╔══

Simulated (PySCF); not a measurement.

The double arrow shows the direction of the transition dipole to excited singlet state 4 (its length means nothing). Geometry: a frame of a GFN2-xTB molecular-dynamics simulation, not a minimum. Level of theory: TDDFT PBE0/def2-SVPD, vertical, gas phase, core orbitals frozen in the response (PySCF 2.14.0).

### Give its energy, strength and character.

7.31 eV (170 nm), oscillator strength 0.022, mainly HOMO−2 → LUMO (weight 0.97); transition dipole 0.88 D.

╚══

*WORK ORDER*. Quote the listing in full, please, keeping every line exact.

*WRITTEN REPLY*.
Simulated (PySCF); not a measurement.

The double arrow shows the direction of the transition dipole to excited singlet state 4 (its length means nothing). Geometry: a frame of a GFN2-xTB molecular-dynamics simulation, not a minimum. Level of theory: TDDFT PBE0/def2-SVPD, vertical, gas phase, core orbitals frozen in the response (PySCF 2.14.0).

### Give its energy, strength and character.

7.31 eV (170 nm), oscillator strength 0.022, mainly HOMO−2 → LUMO (weight 0.97); transition dipole 0.88 D.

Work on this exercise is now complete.